WORK ITEM. Once the data has been read, restate all of it exactly.

DATA EXTRACT START
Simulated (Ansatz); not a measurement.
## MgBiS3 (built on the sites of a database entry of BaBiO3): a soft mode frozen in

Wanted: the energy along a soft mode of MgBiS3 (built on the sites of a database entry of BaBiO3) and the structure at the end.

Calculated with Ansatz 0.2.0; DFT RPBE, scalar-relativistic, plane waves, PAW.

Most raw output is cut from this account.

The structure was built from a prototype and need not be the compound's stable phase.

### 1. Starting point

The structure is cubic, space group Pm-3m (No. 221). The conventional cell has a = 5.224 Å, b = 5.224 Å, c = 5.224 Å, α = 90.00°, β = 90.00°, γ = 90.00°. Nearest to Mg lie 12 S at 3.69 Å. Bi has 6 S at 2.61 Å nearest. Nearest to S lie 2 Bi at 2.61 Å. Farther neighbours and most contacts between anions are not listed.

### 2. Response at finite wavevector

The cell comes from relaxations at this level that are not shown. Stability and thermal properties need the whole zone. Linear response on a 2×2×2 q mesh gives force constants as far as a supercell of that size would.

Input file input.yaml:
DATA EXTRACT END

TASK ANSWER.
Simulated (Ansatz); not a measurement.
## MgBiS3 (built on the sites of a database entry of BaBiO3): a soft mode frozen in

Wanted: the energy along a soft mode of MgBiS3 (built on the sites of a database entry of BaBiO3) and the structure at the end.

Calculated with Ansatz 0.2.0; DFT RPBE, scalar-relativistic, plane waves, PAW.

Most raw output is cut from this account.

The structure was built from a prototype and need not be the compound's stable phase.

### 1. Starting point

The structure is cubic, space group Pm-3m (No. 221). The conventional cell has a = 5.224 Å, b = 5.224 Å, c = 5.224 Å, α = 90.00°, β = 90.00°, γ = 90.00°. Nearest to Mg lie 12 S at 3.69 Å. Bi has 6 S at 2.61 Å nearest. Nearest to S lie 2 Bi at 2.61 Å. Farther neighbours and most contacts between anions are not listed.

### 2. Response at finite wavevector

The cell comes from relaxations at this level that are not shown. Stability and thermal properties need the whole zone. Linear response on a 2×2×2 q mesh gives force constants as far as a supercell of that size would.

Input file input.yaml:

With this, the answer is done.